**Required action**: If a line comes after the one containing "Paths come from", leave it out; copy every line before it, and that line too, exactly as written, starting from the first line of the entries.

**Data excerpts**:
-------------------------
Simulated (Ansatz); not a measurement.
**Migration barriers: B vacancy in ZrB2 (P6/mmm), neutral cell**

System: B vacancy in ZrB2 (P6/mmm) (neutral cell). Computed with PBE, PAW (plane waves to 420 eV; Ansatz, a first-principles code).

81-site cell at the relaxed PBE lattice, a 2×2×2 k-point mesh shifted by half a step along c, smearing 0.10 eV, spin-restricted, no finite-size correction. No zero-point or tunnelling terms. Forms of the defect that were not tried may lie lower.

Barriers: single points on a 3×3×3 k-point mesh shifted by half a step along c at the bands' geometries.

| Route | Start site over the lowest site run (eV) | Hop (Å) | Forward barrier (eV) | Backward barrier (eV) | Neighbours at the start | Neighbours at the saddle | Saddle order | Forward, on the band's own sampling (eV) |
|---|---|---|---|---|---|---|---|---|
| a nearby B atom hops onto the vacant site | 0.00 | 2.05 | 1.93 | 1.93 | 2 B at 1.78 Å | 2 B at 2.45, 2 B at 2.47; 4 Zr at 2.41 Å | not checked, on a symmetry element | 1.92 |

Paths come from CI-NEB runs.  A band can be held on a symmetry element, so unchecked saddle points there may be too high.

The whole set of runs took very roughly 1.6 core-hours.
-------------------------

**Exercise response**:
Simulated (Ansatz); not a measurement.
**Migration barriers: B vacancy in ZrB2 (P6/mmm), neutral cell**

System: B vacancy in ZrB2 (P6/mmm) (neutral cell). Computed with PBE, PAW (plane waves to 420 eV; Ansatz, a first-principles code).

81-site cell at the relaxed PBE lattice, a 2×2×2 k-point mesh shifted by half a step along c, smearing 0.10 eV, spin-restricted, no finite-size correction. No zero-point or tunnelling terms. Forms of the defect that were not tried may lie lower.

Barriers: single points on a 3×3×3 k-point mesh shifted by half a step along c at the bands' geometries.

| Route | Start site over the lowest site run (eV) | Hop (Å) | Forward barrier (eV) | Backward barrier (eV) | Neighbours at the start | Neighbours at the saddle | Saddle order | Forward, on the band's own sampling (eV) |
|---|---|---|---|---|---|---|---|---|
| a nearby B atom hops onto the vacant site | 0.00 | 2.05 | 1.93 | 1.93 | 2 B at 1.78 Å | 2 B at 2.45, 2 B at 2.47; 4 Zr at 2.41 Å | not checked, on a symmetry element | 1.92 |

Paths come from CI-NEB runs.  A band can be held on a symmetry element, so unchecked saddle points there may be too high.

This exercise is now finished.